* [REQUIRED ACTION] Look in the material below for the line holding "-0.45 | -16.4 |". Set it down exactly, with each later line up to and including the line holding "-17.6 | 9.25 |".

********************

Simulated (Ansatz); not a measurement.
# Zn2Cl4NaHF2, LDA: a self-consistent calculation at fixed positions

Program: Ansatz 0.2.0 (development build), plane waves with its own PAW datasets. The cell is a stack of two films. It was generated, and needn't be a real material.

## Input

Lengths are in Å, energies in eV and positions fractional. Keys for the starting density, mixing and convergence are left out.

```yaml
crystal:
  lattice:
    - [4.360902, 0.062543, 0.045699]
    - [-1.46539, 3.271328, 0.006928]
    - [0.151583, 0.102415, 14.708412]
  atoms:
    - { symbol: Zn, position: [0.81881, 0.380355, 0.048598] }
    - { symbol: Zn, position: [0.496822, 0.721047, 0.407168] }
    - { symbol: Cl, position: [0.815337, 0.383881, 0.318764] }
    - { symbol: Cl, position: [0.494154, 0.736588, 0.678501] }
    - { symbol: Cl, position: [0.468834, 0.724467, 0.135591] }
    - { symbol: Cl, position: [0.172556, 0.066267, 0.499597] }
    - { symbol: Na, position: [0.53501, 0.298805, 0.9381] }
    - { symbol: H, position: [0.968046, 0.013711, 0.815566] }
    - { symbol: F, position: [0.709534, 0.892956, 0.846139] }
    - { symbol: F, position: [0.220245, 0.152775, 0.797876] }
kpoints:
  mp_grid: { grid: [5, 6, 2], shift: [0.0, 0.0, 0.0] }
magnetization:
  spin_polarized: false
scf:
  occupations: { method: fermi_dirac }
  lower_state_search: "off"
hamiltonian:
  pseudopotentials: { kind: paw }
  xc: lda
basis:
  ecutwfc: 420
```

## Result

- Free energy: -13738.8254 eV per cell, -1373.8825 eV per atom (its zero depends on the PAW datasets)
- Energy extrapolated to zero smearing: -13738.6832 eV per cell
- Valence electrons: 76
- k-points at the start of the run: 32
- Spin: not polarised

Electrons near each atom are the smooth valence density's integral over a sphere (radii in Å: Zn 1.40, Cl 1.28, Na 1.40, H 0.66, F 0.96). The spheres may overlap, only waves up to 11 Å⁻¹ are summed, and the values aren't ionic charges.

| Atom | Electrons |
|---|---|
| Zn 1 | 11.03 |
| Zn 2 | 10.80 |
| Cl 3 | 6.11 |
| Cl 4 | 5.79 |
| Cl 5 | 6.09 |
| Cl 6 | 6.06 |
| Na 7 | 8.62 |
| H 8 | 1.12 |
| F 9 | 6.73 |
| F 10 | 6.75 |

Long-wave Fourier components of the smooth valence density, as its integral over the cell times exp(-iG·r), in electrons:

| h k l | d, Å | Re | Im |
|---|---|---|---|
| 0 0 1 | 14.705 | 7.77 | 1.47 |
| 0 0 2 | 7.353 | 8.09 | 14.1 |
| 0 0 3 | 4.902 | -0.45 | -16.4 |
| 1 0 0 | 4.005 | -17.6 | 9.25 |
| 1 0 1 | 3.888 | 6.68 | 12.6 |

********************

* [EXERCISE ANSWER]
| 0 0 3 | 4.902 | -0.45 | -16.4 |
| 1 0 0 | 4.005 | -17.6 | 9.25 |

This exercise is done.